_DATA SUPPLIED_.
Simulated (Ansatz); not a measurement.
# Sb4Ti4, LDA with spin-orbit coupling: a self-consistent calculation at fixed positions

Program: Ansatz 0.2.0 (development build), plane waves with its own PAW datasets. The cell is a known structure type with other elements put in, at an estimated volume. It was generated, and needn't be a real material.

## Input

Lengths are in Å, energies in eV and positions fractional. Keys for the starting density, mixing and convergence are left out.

_ACTION ITEM_.
Copy out the material word for word and line for line.

_ANSWER AREA_.
Simulated (Ansatz); not a measurement.
# Sb4Ti4, LDA with spin-orbit coupling: a self-consistent calculation at fixed positions

Program: Ansatz 0.2.0 (development build), plane waves with its own PAW datasets. The cell is a known structure type with other elements put in, at an estimated volume. It was generated, and needn't be a real material.

## Input

Lengths are in Å, energies in eV and positions fractional. Keys for the starting density, mixing and convergence are left out.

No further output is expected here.